Exercise: The lines to be extracted run from the start of the listing through the line containing "Method: DFT PBE, scalar-relativistic, plane"; copy them exactly and nothing else.

Supplied information:
=== Section Start ===

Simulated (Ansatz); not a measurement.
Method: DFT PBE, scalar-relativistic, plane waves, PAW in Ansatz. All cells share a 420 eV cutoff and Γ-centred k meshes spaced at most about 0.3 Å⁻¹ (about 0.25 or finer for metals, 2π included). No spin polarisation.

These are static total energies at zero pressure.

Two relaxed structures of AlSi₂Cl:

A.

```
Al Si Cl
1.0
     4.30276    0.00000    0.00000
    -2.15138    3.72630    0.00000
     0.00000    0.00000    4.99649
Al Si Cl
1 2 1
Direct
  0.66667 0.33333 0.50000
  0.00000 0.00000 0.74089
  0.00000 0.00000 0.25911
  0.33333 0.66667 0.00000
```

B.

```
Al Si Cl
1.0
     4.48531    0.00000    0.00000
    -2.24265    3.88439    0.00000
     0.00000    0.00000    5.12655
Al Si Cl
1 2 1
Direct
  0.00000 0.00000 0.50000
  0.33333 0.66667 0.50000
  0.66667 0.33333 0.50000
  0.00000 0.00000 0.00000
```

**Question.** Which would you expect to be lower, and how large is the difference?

=== Section End ===

Answer box:
Simulated (Ansatz); not a measurement.
Method: DFT PBE, scalar-relativistic, plane waves, PAW in Ansatz. All cells share a 420 eV cutoff and Γ-centred k meshes spaced at most about 0.3 Å⁻¹ (about 0.25 or finer for metals, 2π included). No spin polarisation.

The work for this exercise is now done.